▶ LISTED RECORDS
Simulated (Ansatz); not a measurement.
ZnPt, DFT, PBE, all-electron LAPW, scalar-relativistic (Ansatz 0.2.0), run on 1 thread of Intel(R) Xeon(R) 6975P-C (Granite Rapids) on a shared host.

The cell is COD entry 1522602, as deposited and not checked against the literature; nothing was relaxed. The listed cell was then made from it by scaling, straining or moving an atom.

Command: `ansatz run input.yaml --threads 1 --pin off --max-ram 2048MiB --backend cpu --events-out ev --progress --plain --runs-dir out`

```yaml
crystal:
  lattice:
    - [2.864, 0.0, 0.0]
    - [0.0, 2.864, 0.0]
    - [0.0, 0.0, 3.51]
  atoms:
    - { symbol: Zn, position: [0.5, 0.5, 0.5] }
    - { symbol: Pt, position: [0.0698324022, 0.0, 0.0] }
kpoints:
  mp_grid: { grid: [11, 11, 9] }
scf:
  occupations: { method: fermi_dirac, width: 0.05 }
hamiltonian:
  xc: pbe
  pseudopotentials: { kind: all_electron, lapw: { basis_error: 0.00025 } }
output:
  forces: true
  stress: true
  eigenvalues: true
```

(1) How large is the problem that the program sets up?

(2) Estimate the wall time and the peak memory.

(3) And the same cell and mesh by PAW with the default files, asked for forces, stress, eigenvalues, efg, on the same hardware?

▶ WORK ORDER
Without any change, reproduce the data in full.

▶ ANSWER AREA
Simulated (Ansatz); not a measurement.
ZnPt, DFT, PBE, all-electron LAPW, scalar-relativistic (Ansatz 0.2.0), run on 1 thread of Intel(R) Xeon(R) 6975P-C (Granite Rapids) on a shared host.

The cell is COD entry 1522602, as deposited and not checked against the literature; nothing was relaxed. The listed cell was then made from it by scaling, straining or moving an atom.

Command: `ansatz run input.yaml --threads 1 --pin off --max-ram 2048MiB --backend cpu --events-out ev --progress --plain --runs-dir out`

```yaml
crystal:
  lattice:
    - [2.864, 0.0, 0.0]
    - [0.0, 2.864, 0.0]
    - [0.0, 0.0, 3.51]
  atoms:
    - { symbol: Zn, position: [0.5, 0.5, 0.5] }
    - { symbol: Pt, position: [0.0698324022, 0.0, 0.0] }
kpoints:
  mp_grid: { grid: [11, 11, 9] }
scf:
  occupations: { method: fermi_dirac, width: 0.05 }
hamiltonian:
  xc: pbe
  pseudopotentials: { kind: all_electron, lapw: { basis_error: 0.00025 } }
output:
  forces: true
  stress: true
  eigenvalues: true
```

(1) How large is the problem that the program sets up?

(2) Estimate the wall time and the peak memory.

(3) And the same cell and mesh by PAW with the default files, asked for forces, stress, eigenvalues, efg, on the same hardware?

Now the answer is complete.